_ACTION ITEM_: Reproduce exactly the lines below, from the first through the one containing "[Cells called generated", and nothing more.

:: LISTED RECORDS
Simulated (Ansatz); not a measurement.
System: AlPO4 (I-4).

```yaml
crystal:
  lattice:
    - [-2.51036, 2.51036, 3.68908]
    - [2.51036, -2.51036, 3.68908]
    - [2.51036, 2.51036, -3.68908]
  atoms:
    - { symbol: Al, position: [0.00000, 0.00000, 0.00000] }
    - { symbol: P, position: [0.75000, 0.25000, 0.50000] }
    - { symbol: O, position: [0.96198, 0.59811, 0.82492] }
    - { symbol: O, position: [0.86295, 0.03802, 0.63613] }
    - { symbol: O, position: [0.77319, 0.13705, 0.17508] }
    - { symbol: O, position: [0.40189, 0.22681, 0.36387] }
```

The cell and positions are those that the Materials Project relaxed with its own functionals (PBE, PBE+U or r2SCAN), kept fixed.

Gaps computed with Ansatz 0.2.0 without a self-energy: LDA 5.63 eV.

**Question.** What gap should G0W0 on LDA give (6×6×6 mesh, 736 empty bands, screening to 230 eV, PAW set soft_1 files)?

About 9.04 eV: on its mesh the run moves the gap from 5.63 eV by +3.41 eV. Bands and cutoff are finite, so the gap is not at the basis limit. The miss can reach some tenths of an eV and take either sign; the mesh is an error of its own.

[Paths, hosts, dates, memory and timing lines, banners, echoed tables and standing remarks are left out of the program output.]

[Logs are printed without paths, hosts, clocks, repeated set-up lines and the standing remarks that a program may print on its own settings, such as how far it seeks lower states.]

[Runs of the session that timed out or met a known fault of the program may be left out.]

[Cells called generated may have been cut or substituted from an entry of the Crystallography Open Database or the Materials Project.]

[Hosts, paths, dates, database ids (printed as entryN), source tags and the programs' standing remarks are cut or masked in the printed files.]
::::

_EXERCISE RESULT_:
Simulated (Ansatz); not a measurement.
System: AlPO4 (I-4).

```yaml
crystal:
  lattice:
    - [-2.51036, 2.51036, 3.68908]
    - [2.51036, -2.51036, 3.68908]
    - [2.51036, 2.51036, -3.68908]
  atoms:
    - { symbol: Al, position: [0.00000, 0.00000, 0.00000] }
    - { symbol: P, position: [0.75000, 0.25000, 0.50000] }
    - { symbol: O, position: [0.96198, 0.59811, 0.82492] }
    - { symbol: O, position: [0.86295, 0.03802, 0.63613] }
    - { symbol: O, position: [0.77319, 0.13705, 0.17508] }
    - { symbol: O, position: [0.40189, 0.22681, 0.36387] }
```

The cell and positions are those that the Materials Project relaxed with its own functionals (PBE, PBE+U or r2SCAN), kept fixed.

Gaps computed with Ansatz 0.2.0 without a self-energy: LDA 5.63 eV.

**Question.** What gap should G0W0 on LDA give (6×6×6 mesh, 736 empty bands, screening to 230 eV, PAW set soft_1 files)?

About 9.04 eV: on its mesh the run moves the gap from 5.63 eV by +3.41 eV. Bands and cutoff are finite, so the gap is not at the basis limit. The miss can reach some tenths of an eV and take either sign; the mesh is an error of its own.

[Paths, hosts, dates, memory and timing lines, banners, echoed tables and standing remarks are left out of the program output.]

[Logs are printed without paths, hosts, clocks, repeated set-up lines and the standing remarks that a program may print on its own settings, such as how far it seeks lower states.]

[Runs of the session that timed out or met a known fault of the program may be left out.]

[Cells called generated may have been cut or substituted from an entry of the Crystallography Open Database or the Materials Project.]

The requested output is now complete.